##############################

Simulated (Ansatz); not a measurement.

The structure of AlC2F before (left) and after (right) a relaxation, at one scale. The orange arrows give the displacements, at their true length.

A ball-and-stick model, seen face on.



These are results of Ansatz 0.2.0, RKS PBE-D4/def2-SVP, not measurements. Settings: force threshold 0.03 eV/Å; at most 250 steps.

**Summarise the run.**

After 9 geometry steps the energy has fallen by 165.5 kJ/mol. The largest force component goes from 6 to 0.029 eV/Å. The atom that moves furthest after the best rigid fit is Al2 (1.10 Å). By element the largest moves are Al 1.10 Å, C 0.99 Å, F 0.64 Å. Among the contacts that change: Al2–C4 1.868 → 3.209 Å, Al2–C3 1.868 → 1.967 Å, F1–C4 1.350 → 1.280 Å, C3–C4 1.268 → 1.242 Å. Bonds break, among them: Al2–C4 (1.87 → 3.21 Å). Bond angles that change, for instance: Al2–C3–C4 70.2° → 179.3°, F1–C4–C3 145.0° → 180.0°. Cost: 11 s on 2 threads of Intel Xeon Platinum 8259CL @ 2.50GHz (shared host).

##############################

Assignment:
The lines needed run from the first line of the data through the line containing "A ball-and-stick model, seen face on."; give them again exactly and nothing else.

Exercise result:
Simulated (Ansatz); not a measurement.

The structure of AlC2F before (left) and after (right) a relaxation, at one scale. The orange arrows give the displacements, at their true length.

A ball-and-stick model, seen face on.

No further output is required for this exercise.